▶ [WORK TASK]
Using the records below, repeat exactly the lines from the one holding "# The band structure of TlBiTe₂" through the one holding "TlBiTe₂ (space group", both ends included, and no others.

▶ [DATA TO EXAMINE]
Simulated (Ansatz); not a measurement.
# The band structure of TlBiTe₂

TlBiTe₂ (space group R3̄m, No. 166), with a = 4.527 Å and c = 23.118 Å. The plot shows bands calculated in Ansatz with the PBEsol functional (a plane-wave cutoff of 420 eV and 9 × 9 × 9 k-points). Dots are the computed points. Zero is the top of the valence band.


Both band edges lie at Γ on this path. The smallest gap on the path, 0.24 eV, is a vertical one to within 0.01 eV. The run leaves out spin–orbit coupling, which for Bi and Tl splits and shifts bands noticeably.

▶ [ANSWER SECTION]
# The band structure of TlBiTe₂

TlBiTe₂ (space group R3̄m, No. 166), with a = 4.527 Å and c = 23.118 Å. The plot shows bands calculated in Ansatz with the PBEsol functional (a plane-wave cutoff of 420 eV and 9 × 9 × 9 k-points). Dots are the computed points. Zero is the top of the valence band.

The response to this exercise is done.